******

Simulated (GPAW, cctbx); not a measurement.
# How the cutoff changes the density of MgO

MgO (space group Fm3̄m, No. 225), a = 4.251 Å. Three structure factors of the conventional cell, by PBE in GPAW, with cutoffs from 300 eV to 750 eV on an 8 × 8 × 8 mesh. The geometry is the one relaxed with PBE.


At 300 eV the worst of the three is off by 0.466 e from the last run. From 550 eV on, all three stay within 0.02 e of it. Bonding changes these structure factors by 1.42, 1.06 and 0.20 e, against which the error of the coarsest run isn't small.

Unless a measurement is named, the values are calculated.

******

* _Activity_
Could you repeat every record above exactly as it stands?

* _Task result_
Simulated (GPAW, cctbx); not a measurement.
# How the cutoff changes the density of MgO

MgO (space group Fm3̄m, No. 225), a = 4.251 Å. Three structure factors of the conventional cell, by PBE in GPAW, with cutoffs from 300 eV to 750 eV on an 8 × 8 × 8 mesh. The geometry is the one relaxed with PBE.


At 300 eV the worst of the three is off by 0.466 e from the last run. From 550 eV on, all three stay within 0.02 e of it. Bonding changes these structure factors by 1.42, 1.06 and 0.20 e, against which the error of the coarsest run isn't small.

Unless a measurement is named, the values are calculated.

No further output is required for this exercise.